Transcribe the entire listing exactly as it appears.

· · · · · · ·

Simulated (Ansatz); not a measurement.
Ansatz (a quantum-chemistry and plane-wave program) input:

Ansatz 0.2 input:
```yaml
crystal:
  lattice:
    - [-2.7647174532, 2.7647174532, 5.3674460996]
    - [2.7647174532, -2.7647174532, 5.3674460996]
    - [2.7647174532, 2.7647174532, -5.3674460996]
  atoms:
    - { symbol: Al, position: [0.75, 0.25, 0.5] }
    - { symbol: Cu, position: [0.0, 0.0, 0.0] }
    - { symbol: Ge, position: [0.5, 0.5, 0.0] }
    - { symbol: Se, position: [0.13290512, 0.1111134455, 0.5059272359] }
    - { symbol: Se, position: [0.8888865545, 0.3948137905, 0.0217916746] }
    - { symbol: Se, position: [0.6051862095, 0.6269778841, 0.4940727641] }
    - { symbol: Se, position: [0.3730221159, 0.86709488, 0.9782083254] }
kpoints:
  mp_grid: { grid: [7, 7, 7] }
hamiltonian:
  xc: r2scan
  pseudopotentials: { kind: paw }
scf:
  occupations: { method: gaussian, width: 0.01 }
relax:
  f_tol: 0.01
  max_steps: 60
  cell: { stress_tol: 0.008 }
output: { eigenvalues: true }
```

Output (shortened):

· · · · · · ·

Written response:
Simulated (Ansatz); not a measurement.
Ansatz (a quantum-chemistry and plane-wave program) input:

Ansatz 0.2 input:
```yaml
crystal:
  lattice:
    - [-2.7647174532, 2.7647174532, 5.3674460996]
    - [2.7647174532, -2.7647174532, 5.3674460996]
    - [2.7647174532, 2.7647174532, -5.3674460996]
  atoms:
    - { symbol: Al, position: [0.75, 0.25, 0.5] }
    - { symbol: Cu, position: [0.0, 0.0, 0.0] }
    - { symbol: Ge, position: [0.5, 0.5, 0.0] }
    - { symbol: Se, position: [0.13290512, 0.1111134455, 0.5059272359] }
    - { symbol: Se, position: [0.8888865545, 0.3948137905, 0.0217916746] }
    - { symbol: Se, position: [0.6051862095, 0.6269778841, 0.4940727641] }
    - { symbol: Se, position: [0.3730221159, 0.86709488, 0.9782083254] }
kpoints:
  mp_grid: { grid: [7, 7, 7] }
hamiltonian:
  xc: r2scan
  pseudopotentials: { kind: paw }
scf:
  occupations: { method: gaussian, width: 0.01 }
relax:
  f_tol: 0.01
  max_steps: 60
  cell: { stress_tol: 0.008 }
output: { eigenvalues: true }
```

Output (shortened):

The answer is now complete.